● **ACTIVITY**
Word for word, restate the lines of the data from the first through the one containing "VASP 6.6.1, optical", and nothing else.

*** Opening of LISTED RECORDS ***

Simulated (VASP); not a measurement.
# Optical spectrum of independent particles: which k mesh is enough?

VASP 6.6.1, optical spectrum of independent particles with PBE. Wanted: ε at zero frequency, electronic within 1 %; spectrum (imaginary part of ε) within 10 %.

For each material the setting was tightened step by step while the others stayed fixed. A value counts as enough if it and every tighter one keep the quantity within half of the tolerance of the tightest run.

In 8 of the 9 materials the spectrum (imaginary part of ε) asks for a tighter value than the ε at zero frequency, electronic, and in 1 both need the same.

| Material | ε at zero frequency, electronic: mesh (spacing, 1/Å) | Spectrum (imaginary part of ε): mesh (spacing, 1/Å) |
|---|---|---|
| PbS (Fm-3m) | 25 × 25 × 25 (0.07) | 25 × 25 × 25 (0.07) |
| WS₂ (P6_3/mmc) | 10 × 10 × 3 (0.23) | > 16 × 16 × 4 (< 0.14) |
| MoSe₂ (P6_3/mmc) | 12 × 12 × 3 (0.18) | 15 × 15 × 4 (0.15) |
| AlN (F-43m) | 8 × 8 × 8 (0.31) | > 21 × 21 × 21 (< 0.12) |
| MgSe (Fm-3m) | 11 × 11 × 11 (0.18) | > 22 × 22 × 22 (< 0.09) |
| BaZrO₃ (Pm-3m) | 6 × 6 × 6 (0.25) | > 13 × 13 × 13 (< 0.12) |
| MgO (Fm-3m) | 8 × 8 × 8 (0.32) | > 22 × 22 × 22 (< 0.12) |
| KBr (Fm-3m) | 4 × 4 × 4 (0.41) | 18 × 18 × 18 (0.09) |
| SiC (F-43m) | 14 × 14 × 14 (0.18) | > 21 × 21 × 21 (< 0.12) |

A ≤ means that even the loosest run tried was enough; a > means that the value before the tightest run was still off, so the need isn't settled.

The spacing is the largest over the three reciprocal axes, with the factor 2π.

*** Close of LISTED RECORDS ***

● **YOUR RESPONSE**
Simulated (VASP); not a measurement.
# Optical spectrum of independent particles: which k mesh is enough?

VASP 6.6.1, optical spectrum of independent particles with PBE. Wanted: ε at zero frequency, electronic within 1 %; spectrum (imaginary part of ε) within 10 %.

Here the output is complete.